### Assignment
Using the entries below, output each line exactly from the first through the one that contains "-2.26 | 49 |".

### Recorded information

+===+

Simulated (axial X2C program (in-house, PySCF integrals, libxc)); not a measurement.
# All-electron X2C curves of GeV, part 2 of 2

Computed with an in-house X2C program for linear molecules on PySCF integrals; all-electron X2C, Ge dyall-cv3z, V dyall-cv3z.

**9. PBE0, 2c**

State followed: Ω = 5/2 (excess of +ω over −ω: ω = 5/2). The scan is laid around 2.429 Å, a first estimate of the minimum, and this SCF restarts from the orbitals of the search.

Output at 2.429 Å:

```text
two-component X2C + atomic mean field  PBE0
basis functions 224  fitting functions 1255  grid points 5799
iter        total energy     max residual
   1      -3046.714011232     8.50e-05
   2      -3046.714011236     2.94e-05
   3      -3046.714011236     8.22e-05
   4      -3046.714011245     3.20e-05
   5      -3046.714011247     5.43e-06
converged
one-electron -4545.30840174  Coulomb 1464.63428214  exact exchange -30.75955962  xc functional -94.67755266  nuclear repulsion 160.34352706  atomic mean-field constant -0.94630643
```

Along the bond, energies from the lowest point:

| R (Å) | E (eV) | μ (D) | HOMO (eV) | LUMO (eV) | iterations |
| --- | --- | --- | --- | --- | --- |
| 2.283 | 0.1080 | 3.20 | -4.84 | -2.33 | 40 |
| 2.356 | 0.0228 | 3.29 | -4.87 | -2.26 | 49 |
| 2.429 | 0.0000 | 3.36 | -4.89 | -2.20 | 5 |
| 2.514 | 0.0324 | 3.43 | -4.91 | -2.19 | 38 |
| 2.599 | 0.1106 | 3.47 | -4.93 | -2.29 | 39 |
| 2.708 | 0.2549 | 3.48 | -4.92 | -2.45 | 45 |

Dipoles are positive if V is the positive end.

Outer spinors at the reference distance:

+===+

### Answer area
Simulated (axial X2C program (in-house, PySCF integrals, libxc)); not a measurement.
# All-electron X2C curves of GeV, part 2 of 2

Computed with an in-house X2C program for linear molecules on PySCF integrals; all-electron X2C, Ge dyall-cv3z, V dyall-cv3z.

**9. PBE0, 2c**

State followed: Ω = 5/2 (excess of +ω over −ω: ω = 5/2). The scan is laid around 2.429 Å, a first estimate of the minimum, and this SCF restarts from the orbitals of the search.

Output at 2.429 Å:

```text
two-component X2C + atomic mean field  PBE0
basis functions 224  fitting functions 1255  grid points 5799
iter        total energy     max residual
   1      -3046.714011232     8.50e-05
   2      -3046.714011236     2.94e-05
   3      -3046.714011236     8.22e-05
   4      -3046.714011245     3.20e-05
   5      -3046.714011247     5.43e-06
converged
one-electron -4545.30840174  Coulomb 1464.63428214  exact exchange -30.75955962  xc functional -94.67755266  nuclear repulsion 160.34352706  atomic mean-field constant -0.94630643
```

Along the bond, energies from the lowest point:

| R (Å) | E (eV) | μ (D) | HOMO (eV) | LUMO (eV) | iterations |
| --- | --- | --- | --- | --- | --- |
| 2.283 | 0.1080 | 3.20 | -4.84 | -2.33 | 40 |
| 2.356 | 0.0228 | 3.29 | -4.87 | -2.26 | 49 |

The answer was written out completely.